=== LISTED ENTRIES ===
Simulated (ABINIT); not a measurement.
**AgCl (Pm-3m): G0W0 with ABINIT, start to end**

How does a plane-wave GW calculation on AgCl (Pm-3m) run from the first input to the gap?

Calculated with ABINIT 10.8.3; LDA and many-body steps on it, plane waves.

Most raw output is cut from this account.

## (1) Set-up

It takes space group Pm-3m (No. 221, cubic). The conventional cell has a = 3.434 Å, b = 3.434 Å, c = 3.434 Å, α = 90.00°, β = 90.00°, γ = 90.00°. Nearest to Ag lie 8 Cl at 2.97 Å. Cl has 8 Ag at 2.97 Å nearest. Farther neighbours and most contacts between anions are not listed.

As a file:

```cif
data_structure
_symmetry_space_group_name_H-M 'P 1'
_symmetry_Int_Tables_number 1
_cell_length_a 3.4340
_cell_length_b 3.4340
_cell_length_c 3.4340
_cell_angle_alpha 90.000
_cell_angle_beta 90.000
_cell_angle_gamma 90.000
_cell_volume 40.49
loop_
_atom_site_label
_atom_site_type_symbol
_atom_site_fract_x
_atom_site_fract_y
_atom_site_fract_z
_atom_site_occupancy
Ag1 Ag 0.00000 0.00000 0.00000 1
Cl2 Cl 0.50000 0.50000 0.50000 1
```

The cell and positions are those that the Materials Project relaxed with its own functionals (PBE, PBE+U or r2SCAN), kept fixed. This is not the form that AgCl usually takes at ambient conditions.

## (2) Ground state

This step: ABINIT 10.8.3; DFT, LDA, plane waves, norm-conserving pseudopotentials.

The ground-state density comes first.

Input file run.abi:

=== EXERCISE ===
Output the lines above exactly, but only those between the line holding "The cell and" and the line holding "The ground-state density comes first.", inclusive.

=== WRITTEN RESPONSE ===
The cell and positions are those that the Materials Project relaxed with its own functionals (PBE, PBE+U or r2SCAN), kept fixed. This is not the form that AgCl usually takes at ambient conditions.

## (2) Ground state

This step: ABINIT 10.8.3; DFT, LDA, plane waves, norm-conserving pseudopotentials.

The ground-state density comes first.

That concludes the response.